- **Work task**
Every single entry must be reproduced precisely.

#####

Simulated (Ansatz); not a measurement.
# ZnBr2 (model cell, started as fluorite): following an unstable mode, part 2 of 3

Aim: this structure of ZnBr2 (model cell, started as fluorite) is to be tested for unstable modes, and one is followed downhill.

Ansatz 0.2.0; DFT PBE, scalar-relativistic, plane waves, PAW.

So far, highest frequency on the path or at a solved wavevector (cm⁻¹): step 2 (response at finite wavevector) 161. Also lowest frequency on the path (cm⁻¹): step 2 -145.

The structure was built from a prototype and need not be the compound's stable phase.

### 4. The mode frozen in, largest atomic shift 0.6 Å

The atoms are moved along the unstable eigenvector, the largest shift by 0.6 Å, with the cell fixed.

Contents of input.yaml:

#####

- **Exercise output**
Simulated (Ansatz); not a measurement.
# ZnBr2 (model cell, started as fluorite): following an unstable mode, part 2 of 3

Aim: this structure of ZnBr2 (model cell, started as fluorite) is to be tested for unstable modes, and one is followed downhill.

Ansatz 0.2.0; DFT PBE, scalar-relativistic, plane waves, PAW.

So far, highest frequency on the path or at a solved wavevector (cm⁻¹): step 2 (response at finite wavevector) 161. Also lowest frequency on the path (cm⁻¹): step 2 -145.

The structure was built from a prototype and need not be the compound's stable phase.

### 4. The mode frozen in, largest atomic shift 0.6 Å

The atoms are moved along the unstable eigenvector, the largest shift by 0.6 Å, with the cell fixed.

Contents of input.yaml:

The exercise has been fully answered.